Activity -
Give back exactly the lines from the start of the listing to the line containing "One way to write", inclusive, and nothing beyond them.

START Supplied records

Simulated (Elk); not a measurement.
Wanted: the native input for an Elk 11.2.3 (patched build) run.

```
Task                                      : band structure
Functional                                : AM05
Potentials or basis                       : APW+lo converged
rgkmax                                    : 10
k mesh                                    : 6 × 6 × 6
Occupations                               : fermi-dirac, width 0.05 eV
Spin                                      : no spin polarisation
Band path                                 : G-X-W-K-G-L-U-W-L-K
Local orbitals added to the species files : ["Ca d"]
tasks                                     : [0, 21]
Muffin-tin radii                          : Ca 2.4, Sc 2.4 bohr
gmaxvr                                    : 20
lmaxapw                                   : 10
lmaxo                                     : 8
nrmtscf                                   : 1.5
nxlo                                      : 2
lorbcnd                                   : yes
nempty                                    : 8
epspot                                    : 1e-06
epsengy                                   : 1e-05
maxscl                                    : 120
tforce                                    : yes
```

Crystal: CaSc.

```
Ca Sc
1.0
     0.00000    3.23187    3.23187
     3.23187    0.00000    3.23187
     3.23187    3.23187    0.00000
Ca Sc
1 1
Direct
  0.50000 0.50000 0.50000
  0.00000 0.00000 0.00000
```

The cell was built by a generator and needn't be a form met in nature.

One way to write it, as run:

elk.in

END Supplied records

Exercise response -
Simulated (Elk); not a measurement.
Wanted: the native input for an Elk 11.2.3 (patched build) run.

```
Task                                      : band structure
Functional                                : AM05
Potentials or basis                       : APW+lo converged
rgkmax                                    : 10
k mesh                                    : 6 × 6 × 6
Occupations                               : fermi-dirac, width 0.05 eV
Spin                                      : no spin polarisation
Band path                                 : G-X-W-K-G-L-U-W-L-K
Local orbitals added to the species files : ["Ca d"]
tasks                                     : [0, 21]
Muffin-tin radii                          : Ca 2.4, Sc 2.4 bohr
gmaxvr                                    : 20
lmaxapw                                   : 10
lmaxo                                     : 8
nrmtscf                                   : 1.5
nxlo                                      : 2
lorbcnd                                   : yes
nempty                                    : 8
epspot                                    : 1e-06
epsengy                                   : 1e-05
maxscl                                    : 120
tforce                                    : yes
```

Crystal: CaSc.

```
Ca Sc
1.0
     0.00000    3.23187    3.23187
     3.23187    0.00000    3.23187
     3.23187    3.23187    0.00000
Ca Sc
1 1
Direct
  0.50000 0.50000 0.50000
  0.00000 0.00000 0.00000
```

The cell was built by a generator and needn't be a form met in nature.

One way to write it, as run:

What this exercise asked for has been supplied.